• Assigned task: Copy out all the records, word for word.

———
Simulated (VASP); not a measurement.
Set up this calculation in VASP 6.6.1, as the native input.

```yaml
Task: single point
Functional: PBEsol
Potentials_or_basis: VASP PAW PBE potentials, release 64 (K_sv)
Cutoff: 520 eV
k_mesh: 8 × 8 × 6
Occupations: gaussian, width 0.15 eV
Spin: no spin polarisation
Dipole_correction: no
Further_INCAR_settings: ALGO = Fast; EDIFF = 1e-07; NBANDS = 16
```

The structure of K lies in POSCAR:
———

• Written answer:
Simulated (VASP); not a measurement.
Set up this calculation in VASP 6.6.1, as the native input.

```yaml
Task: single point
Functional: PBEsol
Potentials_or_basis: VASP PAW PBE potentials, release 64 (K_sv)
Cutoff: 520 eV
k_mesh: 8 × 8 × 6
Occupations: gaussian, width 0.15 eV
Spin: no spin polarisation
Dipole_correction: no
Further_INCAR_settings: ALGO = Fast; EDIFF = 1e-07; NBANDS = 16
```

The structure of K lies in POSCAR:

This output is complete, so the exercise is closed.